■ Work item
From the data that follows, print exactly the lines starting at the one containing "## NbAs₂: how" and ending at the one containing "The atoms are"; include both of them and nothing more.

■ Material shown
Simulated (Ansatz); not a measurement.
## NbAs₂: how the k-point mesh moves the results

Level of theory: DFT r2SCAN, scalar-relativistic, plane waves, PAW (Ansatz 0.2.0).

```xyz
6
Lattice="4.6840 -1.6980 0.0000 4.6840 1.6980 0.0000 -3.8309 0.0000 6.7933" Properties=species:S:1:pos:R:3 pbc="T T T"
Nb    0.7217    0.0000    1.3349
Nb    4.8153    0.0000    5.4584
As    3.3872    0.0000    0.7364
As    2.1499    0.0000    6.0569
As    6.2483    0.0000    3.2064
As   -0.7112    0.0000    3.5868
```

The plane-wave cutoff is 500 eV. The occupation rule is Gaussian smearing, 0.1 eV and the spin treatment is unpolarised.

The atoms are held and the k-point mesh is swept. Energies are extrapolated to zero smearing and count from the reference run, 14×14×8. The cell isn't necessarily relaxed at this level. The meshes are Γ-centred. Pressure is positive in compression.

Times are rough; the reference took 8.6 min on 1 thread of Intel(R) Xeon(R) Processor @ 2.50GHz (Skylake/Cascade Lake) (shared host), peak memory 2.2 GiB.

■ Answer space
## NbAs₂: how the k-point mesh moves the results

Level of theory: DFT r2SCAN, scalar-relativistic, plane waves, PAW (Ansatz 0.2.0).

```xyz
6
Lattice="4.6840 -1.6980 0.0000 4.6840 1.6980 0.0000 -3.8309 0.0000 6.7933" Properties=species:S:1:pos:R:3 pbc="T T T"
Nb    0.7217    0.0000    1.3349
Nb    4.8153    0.0000    5.4584
As    3.3872    0.0000    0.7364
As    2.1499    0.0000    6.0569
As    6.2483    0.0000    3.2064
As   -0.7112    0.0000    3.5868
```

The plane-wave cutoff is 500 eV. The occupation rule is Gaussian smearing, 0.1 eV and the spin treatment is unpolarised.

The atoms are held and the k-point mesh is swept. Energies are extrapolated to zero smearing and count from the reference run, 14×14×8. The cell isn't necessarily relaxed at this level. The meshes are Γ-centred. Pressure is positive in compression.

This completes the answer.